The data:
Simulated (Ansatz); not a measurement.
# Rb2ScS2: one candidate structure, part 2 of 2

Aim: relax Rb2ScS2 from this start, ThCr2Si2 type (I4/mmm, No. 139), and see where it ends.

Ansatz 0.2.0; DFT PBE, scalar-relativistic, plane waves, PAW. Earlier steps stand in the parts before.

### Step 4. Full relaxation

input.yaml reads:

Assigned task:
Your job is to print all of the material again, word for word.

Exercise response:
Simulated (Ansatz); not a measurement.
# Rb2ScS2: one candidate structure, part 2 of 2

Aim: relax Rb2ScS2 from this start, ThCr2Si2 type (I4/mmm, No. 139), and see where it ends.

Ansatz 0.2.0; DFT PBE, scalar-relativistic, plane waves, PAW. Earlier steps stand in the parts before.

### Step 4. Full relaxation

input.yaml reads:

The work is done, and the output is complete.